*** RECORD EXTRACTS ***

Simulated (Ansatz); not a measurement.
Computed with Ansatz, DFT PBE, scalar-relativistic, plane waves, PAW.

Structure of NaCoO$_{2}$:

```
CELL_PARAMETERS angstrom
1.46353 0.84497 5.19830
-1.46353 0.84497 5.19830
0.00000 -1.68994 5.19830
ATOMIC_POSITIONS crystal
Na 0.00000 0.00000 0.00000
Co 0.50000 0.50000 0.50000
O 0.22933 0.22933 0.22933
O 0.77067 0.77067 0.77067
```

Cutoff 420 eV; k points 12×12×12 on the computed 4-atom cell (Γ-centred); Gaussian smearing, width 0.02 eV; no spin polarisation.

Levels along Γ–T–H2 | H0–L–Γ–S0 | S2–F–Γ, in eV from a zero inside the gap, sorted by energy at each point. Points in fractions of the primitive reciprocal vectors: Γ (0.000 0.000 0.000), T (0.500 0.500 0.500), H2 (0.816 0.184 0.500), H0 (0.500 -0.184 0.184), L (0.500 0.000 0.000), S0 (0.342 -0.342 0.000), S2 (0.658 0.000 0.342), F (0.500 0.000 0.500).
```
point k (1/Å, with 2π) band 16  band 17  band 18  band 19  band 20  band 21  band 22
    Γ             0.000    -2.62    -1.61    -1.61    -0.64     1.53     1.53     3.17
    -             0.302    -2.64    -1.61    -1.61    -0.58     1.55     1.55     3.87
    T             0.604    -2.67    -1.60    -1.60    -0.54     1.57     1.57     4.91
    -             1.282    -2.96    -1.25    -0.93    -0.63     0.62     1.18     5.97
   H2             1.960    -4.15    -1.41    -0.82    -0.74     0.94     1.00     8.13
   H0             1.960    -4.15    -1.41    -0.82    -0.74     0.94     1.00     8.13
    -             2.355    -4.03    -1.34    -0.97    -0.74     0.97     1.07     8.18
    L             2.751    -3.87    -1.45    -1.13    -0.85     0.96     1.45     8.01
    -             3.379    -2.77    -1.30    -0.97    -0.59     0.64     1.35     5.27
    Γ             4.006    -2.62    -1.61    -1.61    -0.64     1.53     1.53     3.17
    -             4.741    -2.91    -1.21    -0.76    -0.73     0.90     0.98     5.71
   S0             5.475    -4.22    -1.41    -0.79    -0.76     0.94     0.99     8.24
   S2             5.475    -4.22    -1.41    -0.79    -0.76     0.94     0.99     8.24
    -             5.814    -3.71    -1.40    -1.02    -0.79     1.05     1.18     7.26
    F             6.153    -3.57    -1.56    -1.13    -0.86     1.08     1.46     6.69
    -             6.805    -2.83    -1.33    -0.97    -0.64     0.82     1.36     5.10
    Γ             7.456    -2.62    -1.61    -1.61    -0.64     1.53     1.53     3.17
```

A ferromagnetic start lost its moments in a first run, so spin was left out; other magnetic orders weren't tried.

*** End of RECORD EXTRACTS ***

Repeat exactly the lines that run from the opening of the listing through the line holding "Cutoff 420 eV;". Leave out everything else.

● ANSWER SPACE
Simulated (Ansatz); not a measurement.
Computed with Ansatz, DFT PBE, scalar-relativistic, plane waves, PAW.

Structure of NaCoO$_{2}$:

```
CELL_PARAMETERS angstrom
1.46353 0.84497 5.19830
-1.46353 0.84497 5.19830
0.00000 -1.68994 5.19830
ATOMIC_POSITIONS crystal
Na 0.00000 0.00000 0.00000
Co 0.50000 0.50000 0.50000
O 0.22933 0.22933 0.22933
O 0.77067 0.77067 0.77067
```

Cutoff 420 eV; k points 12×12×12 on the computed 4-atom cell (Γ-centred); Gaussian smearing, width 0.02 eV; no spin polarisation.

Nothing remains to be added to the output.